Study material Start Marker

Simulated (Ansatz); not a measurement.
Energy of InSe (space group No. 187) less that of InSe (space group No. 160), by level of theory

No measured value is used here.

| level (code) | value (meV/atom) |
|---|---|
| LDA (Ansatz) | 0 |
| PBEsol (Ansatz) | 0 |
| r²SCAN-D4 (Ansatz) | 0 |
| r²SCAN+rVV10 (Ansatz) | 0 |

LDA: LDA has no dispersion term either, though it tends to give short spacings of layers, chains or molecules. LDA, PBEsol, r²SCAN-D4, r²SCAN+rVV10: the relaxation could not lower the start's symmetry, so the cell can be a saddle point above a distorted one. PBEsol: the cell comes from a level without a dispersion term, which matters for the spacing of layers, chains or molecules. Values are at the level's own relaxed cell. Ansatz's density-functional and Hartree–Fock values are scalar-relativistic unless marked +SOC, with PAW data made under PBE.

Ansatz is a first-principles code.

Study material End Marker

All that is needed is the exact run of lines above from the line containing "Energy of InSe" through the line containing "LDA: LDA has", both of them included.

§ **Answer area**:
Energy of InSe (space group No. 187) less that of InSe (space group No. 160), by level of theory

No measured value is used here.

| level (code) | value (meV/atom) |
|---|---|
| LDA (Ansatz) | 0 |
| PBEsol (Ansatz) | 0 |
| r²SCAN-D4 (Ansatz) | 0 |
| r²SCAN+rVV10 (Ansatz) | 0 |

LDA: LDA has no dispersion term either, though it tends to give short spacings of layers, chains or molecules. LDA, PBEsol, r²SCAN-D4, r²SCAN+rVV10: the relaxation could not lower the start's symmetry, so the cell can be a saddle point above a distorted one. PBEsol: the cell comes from a level without a dispersion term, which matters for the spacing of layers, chains or molecules. Values are at the level's own relaxed cell. Ansatz's density-functional and Hartree–Fock values are scalar-relativistic unless marked +SOC, with PAW data made under PBE.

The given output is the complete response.